- _BRIEF_
Write each line out a second time, exactly as shown below.

- _MATERIAL SHOWN_
'''

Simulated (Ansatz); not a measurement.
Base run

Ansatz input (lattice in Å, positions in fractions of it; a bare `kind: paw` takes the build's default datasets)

'''

- _TASK RESULT_
Simulated (Ansatz); not a measurement.
Base run

Ansatz input (lattice in Å, positions in fractions of it; a bare `kind: paw` takes the build's default datasets)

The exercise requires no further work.